*WORK INSTRUCTION*: Here is a listing. Write it out again without a single difference.

- - -

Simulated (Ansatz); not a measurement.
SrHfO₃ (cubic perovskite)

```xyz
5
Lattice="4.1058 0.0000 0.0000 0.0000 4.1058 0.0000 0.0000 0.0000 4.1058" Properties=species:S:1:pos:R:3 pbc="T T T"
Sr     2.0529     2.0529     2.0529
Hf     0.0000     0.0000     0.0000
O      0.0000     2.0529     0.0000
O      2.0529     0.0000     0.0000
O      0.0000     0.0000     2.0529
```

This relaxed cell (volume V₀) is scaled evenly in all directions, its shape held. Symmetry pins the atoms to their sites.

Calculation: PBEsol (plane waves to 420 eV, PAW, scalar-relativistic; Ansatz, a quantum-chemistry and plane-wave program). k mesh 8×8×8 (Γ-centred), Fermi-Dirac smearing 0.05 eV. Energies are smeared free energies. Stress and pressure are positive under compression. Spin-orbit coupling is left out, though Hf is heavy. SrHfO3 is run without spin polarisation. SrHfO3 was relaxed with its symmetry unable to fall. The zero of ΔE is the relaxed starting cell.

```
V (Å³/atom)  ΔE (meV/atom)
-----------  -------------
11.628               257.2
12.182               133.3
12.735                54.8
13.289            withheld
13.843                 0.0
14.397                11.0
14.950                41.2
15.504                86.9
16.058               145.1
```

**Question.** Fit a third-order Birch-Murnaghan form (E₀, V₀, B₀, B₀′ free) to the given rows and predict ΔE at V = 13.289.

- - -

*YOUR RESPONSE*:
Simulated (Ansatz); not a measurement.
SrHfO₃ (cubic perovskite)

```xyz
5
Lattice="4.1058 0.0000 0.0000 0.0000 4.1058 0.0000 0.0000 0.0000 4.1058" Properties=species:S:1:pos:R:3 pbc="T T T"
Sr     2.0529     2.0529     2.0529
Hf     0.0000     0.0000     0.0000
O      0.0000     2.0529     0.0000
O      2.0529     0.0000     0.0000
O      0.0000     0.0000     2.0529
```

This relaxed cell (volume V₀) is scaled evenly in all directions, its shape held. Symmetry pins the atoms to their sites.

Calculation: PBEsol (plane waves to 420 eV, PAW, scalar-relativistic; Ansatz, a quantum-chemistry and plane-wave program). k mesh 8×8×8 (Γ-centred), Fermi-Dirac smearing 0.05 eV. Energies are smeared free energies. Stress and pressure are positive under compression. Spin-orbit coupling is left out, though Hf is heavy. SrHfO3 is run without spin polarisation. SrHfO3 was relaxed with its symmetry unable to fall. The zero of ΔE is the relaxed starting cell.

```
V (Å³/atom)  ΔE (meV/atom)
-----------  -------------
11.628               257.2
12.182               133.3
12.735                54.8
13.289            withheld
13.843                 0.0
14.397                11.0
14.950                41.2
15.504                86.9
16.058               145.1
```

**Question.** Fit a third-order Birch-Murnaghan form (E₀, V₀, B₀, B₀′ free) to the given rows and predict ΔE at V = 13.289.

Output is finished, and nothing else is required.